──────── GIVEN INFORMATION ────────

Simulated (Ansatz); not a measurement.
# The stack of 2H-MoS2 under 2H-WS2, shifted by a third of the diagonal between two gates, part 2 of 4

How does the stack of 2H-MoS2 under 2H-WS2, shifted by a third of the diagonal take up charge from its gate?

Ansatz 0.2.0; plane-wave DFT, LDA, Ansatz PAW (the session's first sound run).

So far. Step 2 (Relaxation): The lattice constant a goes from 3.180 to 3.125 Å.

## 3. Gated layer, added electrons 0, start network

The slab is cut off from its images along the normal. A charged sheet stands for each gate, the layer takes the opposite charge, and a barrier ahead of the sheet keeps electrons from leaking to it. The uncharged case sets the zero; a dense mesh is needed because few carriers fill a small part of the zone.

────────

REQUIRED ACTION -
Retype the whole listing without changing anything.

EXERCISE RESULT -
Simulated (Ansatz); not a measurement.
# The stack of 2H-MoS2 under 2H-WS2, shifted by a third of the diagonal between two gates, part 2 of 4

How does the stack of 2H-MoS2 under 2H-WS2, shifted by a third of the diagonal take up charge from its gate?

Ansatz 0.2.0; plane-wave DFT, LDA, Ansatz PAW (the session's first sound run).

So far. Step 2 (Relaxation): The lattice constant a goes from 3.180 to 3.125 Å.

## 3. Gated layer, added electrons 0, start network

The slab is cut off from its images along the normal. A charged sheet stands for each gate, the layer takes the opposite charge, and a barrier ahead of the sheet keeps electrons from leaking to it. The uncharged case sets the zero; a dense mesh is needed because few carriers fill a small part of the zone.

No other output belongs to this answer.